_Brief_: Only the lines from the top of the data through the line with "Aim: the single point of Ir4Pt3 with PBE." should be repeated, each exactly as written.

_Excerpted data_:
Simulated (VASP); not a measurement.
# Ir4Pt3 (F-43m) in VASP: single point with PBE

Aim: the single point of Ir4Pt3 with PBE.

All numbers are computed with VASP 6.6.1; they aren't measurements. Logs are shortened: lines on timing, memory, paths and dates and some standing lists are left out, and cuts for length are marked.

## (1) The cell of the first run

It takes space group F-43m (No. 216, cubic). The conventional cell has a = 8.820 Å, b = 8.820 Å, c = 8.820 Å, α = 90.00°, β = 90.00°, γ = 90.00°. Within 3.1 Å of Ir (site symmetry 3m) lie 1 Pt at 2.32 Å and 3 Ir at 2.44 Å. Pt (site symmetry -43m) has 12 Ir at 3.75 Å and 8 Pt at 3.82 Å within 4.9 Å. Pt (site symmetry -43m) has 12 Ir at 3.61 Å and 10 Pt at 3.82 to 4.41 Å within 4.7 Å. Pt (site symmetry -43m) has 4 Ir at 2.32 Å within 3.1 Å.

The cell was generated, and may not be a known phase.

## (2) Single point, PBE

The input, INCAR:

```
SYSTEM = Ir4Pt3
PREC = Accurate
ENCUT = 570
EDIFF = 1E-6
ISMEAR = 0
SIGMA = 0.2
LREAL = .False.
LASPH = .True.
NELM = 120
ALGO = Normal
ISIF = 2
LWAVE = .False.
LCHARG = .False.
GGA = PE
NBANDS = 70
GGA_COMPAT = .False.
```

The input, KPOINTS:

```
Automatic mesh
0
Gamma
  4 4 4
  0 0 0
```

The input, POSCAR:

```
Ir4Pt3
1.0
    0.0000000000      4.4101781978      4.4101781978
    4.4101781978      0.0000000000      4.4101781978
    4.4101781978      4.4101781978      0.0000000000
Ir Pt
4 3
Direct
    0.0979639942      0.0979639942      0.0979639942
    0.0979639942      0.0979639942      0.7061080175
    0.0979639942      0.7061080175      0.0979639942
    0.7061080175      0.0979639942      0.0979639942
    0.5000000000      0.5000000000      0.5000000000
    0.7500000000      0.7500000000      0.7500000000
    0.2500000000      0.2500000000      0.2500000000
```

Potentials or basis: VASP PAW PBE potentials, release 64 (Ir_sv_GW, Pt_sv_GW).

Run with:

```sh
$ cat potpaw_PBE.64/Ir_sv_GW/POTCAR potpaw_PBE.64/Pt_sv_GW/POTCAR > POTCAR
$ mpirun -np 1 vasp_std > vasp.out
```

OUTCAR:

_Response_:
Simulated (VASP); not a measurement.
# Ir4Pt3 (F-43m) in VASP: single point with PBE

Aim: the single point of Ir4Pt3 with PBE.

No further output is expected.